-- Work order --
Each line must appear in the answer exactly as it does in the data.

START Entries provided

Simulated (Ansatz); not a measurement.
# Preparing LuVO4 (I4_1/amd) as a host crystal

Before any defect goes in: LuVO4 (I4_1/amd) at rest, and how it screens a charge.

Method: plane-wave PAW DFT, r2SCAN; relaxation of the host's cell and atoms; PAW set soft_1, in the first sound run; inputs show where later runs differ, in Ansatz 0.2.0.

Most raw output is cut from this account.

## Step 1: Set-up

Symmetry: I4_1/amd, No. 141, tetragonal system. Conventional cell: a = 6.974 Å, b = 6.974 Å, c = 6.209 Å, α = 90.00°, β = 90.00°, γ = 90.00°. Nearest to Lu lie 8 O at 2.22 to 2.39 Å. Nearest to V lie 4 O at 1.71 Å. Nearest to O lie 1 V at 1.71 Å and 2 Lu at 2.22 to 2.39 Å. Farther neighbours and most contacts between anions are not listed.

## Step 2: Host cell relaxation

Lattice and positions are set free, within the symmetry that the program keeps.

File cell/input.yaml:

END Entries provided

-- Answer section --
Simulated (Ansatz); not a measurement.
# Preparing LuVO4 (I4_1/amd) as a host crystal

Before any defect goes in: LuVO4 (I4_1/amd) at rest, and how it screens a charge.

Method: plane-wave PAW DFT, r2SCAN; relaxation of the host's cell and atoms; PAW set soft_1, in the first sound run; inputs show where later runs differ, in Ansatz 0.2.0.

Most raw output is cut from this account.

## Step 1: Set-up

Symmetry: I4_1/amd, No. 141, tetragonal system. Conventional cell: a = 6.974 Å, b = 6.974 Å, c = 6.209 Å, α = 90.00°, β = 90.00°, γ = 90.00°. Nearest to Lu lie 8 O at 2.22 to 2.39 Å. Nearest to V lie 4 O at 1.71 Å. Nearest to O lie 1 V at 1.71 Å and 2 Lu at 2.22 to 2.39 Å. Farther neighbours and most contacts between anions are not listed.

## Step 2: Host cell relaxation

Lattice and positions are set free, within the symmetry that the program keeps.

File cell/input.yaml:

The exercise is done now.